*** Opening of PROVIDED RECORDS ***

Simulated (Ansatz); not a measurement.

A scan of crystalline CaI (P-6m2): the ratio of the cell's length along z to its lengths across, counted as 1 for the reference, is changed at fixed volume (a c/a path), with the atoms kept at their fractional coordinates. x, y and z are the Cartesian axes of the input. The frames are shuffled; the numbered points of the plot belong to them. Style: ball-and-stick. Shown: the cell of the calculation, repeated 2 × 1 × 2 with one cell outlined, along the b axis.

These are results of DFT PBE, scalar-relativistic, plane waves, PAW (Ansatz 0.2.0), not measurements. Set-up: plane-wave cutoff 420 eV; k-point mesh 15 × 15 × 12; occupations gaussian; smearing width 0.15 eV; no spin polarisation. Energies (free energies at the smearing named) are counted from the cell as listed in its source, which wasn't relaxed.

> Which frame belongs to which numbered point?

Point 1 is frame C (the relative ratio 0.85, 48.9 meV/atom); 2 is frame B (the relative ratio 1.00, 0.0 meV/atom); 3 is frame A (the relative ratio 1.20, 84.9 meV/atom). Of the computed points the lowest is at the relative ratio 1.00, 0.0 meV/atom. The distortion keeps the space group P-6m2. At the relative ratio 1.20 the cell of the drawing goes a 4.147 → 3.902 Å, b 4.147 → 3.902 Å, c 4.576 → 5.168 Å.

*** Close of PROVIDED RECORDS ***

_ACTION ITEM_. Your task is to retype the complete material exactly as it was given.

_WRITTEN RESPONSE_.
Simulated (Ansatz); not a measurement.

A scan of crystalline CaI (P-6m2): the ratio of the cell's length along z to its lengths across, counted as 1 for the reference, is changed at fixed volume (a c/a path), with the atoms kept at their fractional coordinates. x, y and z are the Cartesian axes of the input. The frames are shuffled; the numbered points of the plot belong to them. Style: ball-and-stick. Shown: the cell of the calculation, repeated 2 × 1 × 2 with one cell outlined, along the b axis.

These are results of DFT PBE, scalar-relativistic, plane waves, PAW (Ansatz 0.2.0), not measurements. Set-up: plane-wave cutoff 420 eV; k-point mesh 15 × 15 × 12; occupations gaussian; smearing width 0.15 eV; no spin polarisation. Energies (free energies at the smearing named) are counted from the cell as listed in its source, which wasn't relaxed.

> Which frame belongs to which numbered point?

Point 1 is frame C (the relative ratio 0.85, 48.9 meV/atom); 2 is frame B (the relative ratio 1.00, 0.0 meV/atom); 3 is frame A (the relative ratio 1.20, 84.9 meV/atom). Of the computed points the lowest is at the relative ratio 1.00, 0.0 meV/atom. The distortion keeps the space group P-6m2. At the relative ratio 1.20 the cell of the drawing goes a 4.147 → 3.902 Å, b 4.147 → 3.902 Å, c 4.576 → 5.168 Å.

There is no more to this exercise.